■ **Work order**: Output only the lines below that start at the line containing "- Free energy: -19084.8853" and end at the line containing "- Spin: collinear", with both ends kept.

■ **Listed entries**:
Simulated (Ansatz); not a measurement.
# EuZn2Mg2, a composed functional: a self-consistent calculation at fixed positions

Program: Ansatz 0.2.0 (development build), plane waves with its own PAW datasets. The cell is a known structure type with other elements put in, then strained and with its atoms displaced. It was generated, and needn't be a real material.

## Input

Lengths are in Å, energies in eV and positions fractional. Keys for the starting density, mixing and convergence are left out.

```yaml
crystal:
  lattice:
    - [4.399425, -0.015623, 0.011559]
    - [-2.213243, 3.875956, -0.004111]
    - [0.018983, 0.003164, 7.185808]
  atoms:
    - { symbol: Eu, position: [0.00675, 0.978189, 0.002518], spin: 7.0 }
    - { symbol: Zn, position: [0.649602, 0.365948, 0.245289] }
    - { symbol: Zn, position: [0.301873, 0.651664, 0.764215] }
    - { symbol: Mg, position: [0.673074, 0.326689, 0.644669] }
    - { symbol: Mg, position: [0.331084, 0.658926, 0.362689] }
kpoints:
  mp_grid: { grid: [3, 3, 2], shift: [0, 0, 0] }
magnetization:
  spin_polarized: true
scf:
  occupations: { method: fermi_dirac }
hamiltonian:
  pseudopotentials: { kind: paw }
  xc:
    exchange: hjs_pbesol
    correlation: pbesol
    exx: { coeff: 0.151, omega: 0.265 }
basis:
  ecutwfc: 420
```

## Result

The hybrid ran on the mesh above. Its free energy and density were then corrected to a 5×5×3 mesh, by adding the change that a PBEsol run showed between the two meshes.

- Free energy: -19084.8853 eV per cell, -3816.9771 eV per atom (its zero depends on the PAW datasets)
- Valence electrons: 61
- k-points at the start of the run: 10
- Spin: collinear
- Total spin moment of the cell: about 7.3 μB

■ **Response area**:
- Free energy: -19084.8853 eV per cell, -3816.9771 eV per atom (its zero depends on the PAW datasets)
- Valence electrons: 61
- k-points at the start of the run: 10
- Spin: collinear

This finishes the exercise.